_RECORD EXCERPTS:_
* * * * * * *

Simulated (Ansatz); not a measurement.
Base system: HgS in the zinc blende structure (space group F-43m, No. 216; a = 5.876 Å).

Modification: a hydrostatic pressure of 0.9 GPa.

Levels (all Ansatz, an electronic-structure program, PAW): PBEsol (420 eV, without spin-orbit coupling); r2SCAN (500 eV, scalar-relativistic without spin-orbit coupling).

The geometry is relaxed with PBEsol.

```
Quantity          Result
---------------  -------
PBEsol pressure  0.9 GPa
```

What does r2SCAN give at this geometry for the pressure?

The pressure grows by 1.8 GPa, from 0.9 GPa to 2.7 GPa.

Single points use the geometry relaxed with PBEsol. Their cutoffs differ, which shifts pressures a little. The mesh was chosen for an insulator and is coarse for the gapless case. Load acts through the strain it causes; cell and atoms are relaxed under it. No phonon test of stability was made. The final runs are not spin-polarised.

* * * * * * *

Please reproduce exactly the lines above, beginning with the first and ending with the line that contains "Modification: a hydrostatic", and include nothing outside that range.

_RESPONSE BOX:_
Simulated (Ansatz); not a measurement.
Base system: HgS in the zinc blende structure (space group F-43m, No. 216; a = 5.876 Å).

Modification: a hydrostatic pressure of 0.9 GPa.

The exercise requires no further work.